§ **TASK ITEM**
Go through the records line by line from the top and repeat each one exactly, ending with the line that contains "Model calculation of".

§ **GIVEN RECORDS**
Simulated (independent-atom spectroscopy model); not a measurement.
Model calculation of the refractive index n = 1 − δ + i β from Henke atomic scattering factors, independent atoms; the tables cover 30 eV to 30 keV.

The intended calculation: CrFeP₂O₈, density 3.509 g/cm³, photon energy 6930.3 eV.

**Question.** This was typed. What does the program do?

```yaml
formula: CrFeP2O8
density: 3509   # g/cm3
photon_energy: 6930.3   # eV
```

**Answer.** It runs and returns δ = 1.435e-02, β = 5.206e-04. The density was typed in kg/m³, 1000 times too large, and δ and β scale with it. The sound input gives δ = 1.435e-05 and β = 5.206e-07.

§ **RESPONSE BOX**
Simulated (independent-atom spectroscopy model); not a measurement.
Model calculation of the refractive index n = 1 − δ + i β from Henke atomic scattering factors, independent atoms; the tables cover 30 eV to 30 keV.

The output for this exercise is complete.